> _REQUIRED ACTION_: Copy the lines exactly as they appear, starting with the first line of the records and ending with the line that contains "Alike in both".

> _PROVIDED DATA_:
· · · · · · ·

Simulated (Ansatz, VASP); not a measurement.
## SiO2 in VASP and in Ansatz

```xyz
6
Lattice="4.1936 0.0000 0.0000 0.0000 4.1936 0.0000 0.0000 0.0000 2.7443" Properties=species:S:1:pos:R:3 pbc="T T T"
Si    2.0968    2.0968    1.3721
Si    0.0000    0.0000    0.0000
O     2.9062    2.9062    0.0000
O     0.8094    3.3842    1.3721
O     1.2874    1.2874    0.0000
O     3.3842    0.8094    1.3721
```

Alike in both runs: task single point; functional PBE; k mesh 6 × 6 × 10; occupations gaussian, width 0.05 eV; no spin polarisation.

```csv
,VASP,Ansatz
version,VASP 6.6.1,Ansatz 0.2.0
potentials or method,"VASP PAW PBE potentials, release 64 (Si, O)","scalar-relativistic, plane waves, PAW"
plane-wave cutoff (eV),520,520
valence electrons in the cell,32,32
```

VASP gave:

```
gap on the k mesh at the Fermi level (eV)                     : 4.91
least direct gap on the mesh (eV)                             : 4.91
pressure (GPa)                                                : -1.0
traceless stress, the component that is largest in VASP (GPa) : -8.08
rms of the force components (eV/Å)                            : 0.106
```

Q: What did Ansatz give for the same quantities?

· · · · · · ·

> _RESULT_:
Simulated (Ansatz, VASP); not a measurement.
## SiO2 in VASP and in Ansatz

```xyz
6
Lattice="4.1936 0.0000 0.0000 0.0000 4.1936 0.0000 0.0000 0.0000 2.7443" Properties=species:S:1:pos:R:3 pbc="T T T"
Si    2.0968    2.0968    1.3721
Si    0.0000    0.0000    0.0000
O     2.9062    2.9062    0.0000
O     0.8094    3.3842    1.3721
O     1.2874    1.2874    0.0000
O     3.3842    0.8094    1.3721
```

Alike in both runs: task single point; functional PBE; k mesh 6 × 6 × 10; occupations gaussian, width 0.05 eV; no spin polarisation.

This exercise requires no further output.